### Dataset excerpts
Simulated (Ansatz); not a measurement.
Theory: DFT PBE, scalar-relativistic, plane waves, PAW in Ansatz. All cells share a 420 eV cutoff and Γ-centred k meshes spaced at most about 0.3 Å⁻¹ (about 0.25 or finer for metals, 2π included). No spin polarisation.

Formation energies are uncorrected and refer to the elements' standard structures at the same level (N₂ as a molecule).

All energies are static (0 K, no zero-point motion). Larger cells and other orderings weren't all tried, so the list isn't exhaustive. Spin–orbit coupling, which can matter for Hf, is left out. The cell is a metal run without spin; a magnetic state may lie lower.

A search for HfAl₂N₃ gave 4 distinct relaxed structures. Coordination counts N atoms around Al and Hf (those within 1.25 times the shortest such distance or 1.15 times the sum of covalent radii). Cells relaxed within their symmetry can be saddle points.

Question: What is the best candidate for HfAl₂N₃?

### Exercise
Stop after the line containing "Theory: DFT PBE, scalar-relativistic, plane": print exactly the lines from the start of the entries above up to it, that line included.

### Answer area
Simulated (Ansatz); not a measurement.
Theory: DFT PBE, scalar-relativistic, plane waves, PAW in Ansatz. All cells share a 420 eV cutoff and Γ-centred k meshes spaced at most about 0.3 Å⁻¹ (about 0.25 or finer for metals, 2π included). No spin polarisation.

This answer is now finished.